Work request: Nothing in the entries may be altered; copy them in full.

Supplied entries:
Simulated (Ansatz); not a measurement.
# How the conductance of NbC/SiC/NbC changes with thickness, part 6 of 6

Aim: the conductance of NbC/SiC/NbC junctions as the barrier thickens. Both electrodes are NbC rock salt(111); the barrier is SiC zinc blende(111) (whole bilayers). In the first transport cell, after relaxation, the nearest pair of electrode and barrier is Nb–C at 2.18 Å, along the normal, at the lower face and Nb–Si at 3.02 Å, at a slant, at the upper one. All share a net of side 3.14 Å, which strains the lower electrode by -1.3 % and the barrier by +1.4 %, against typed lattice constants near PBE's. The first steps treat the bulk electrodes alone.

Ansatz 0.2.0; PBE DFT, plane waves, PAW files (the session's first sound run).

Written answer:
Simulated (Ansatz); not a measurement.
# How the conductance of NbC/SiC/NbC changes with thickness, part 6 of 6

Aim: the conductance of NbC/SiC/NbC junctions as the barrier thickens. Both electrodes are NbC rock salt(111); the barrier is SiC zinc blende(111) (whole bilayers). In the first transport cell, after relaxation, the nearest pair of electrode and barrier is Nb–C at 2.18 Å, along the normal, at the lower face and Nb–Si at 3.02 Å, at a slant, at the upper one. All share a net of side 3.14 Å, which strains the lower electrode by -1.3 % and the barrier by +1.4 %, against typed lattice constants near PBE's. The first steps treat the bulk electrodes alone.

Ansatz 0.2.0; PBE DFT, plane waves, PAW files (the session's first sound run).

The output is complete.